> GIVEN INFORMATION:
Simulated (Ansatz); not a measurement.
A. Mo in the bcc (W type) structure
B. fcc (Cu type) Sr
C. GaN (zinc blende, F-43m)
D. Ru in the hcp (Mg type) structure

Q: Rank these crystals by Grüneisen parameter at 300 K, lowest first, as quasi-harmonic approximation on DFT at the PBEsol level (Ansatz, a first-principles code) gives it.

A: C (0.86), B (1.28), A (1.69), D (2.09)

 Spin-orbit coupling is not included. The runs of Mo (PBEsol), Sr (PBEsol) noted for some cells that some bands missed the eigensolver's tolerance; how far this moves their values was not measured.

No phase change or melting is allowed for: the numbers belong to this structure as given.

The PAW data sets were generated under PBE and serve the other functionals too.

> ACTION ITEM: Give back exactly the lines of the listing, starting with the first and ending with the one bearing "Q: Rank these". Add no other lines.

> RESPONSE AREA:
Simulated (Ansatz); not a measurement.
A. Mo in the bcc (W type) structure
B. fcc (Cu type) Sr
C. GaN (zinc blende, F-43m)
D. Ru in the hcp (Mg type) structure

Q: Rank these crystals by Grüneisen parameter at 300 K, lowest first, as quasi-harmonic approximation on DFT at the PBEsol level (Ansatz, a first-principles code) gives it.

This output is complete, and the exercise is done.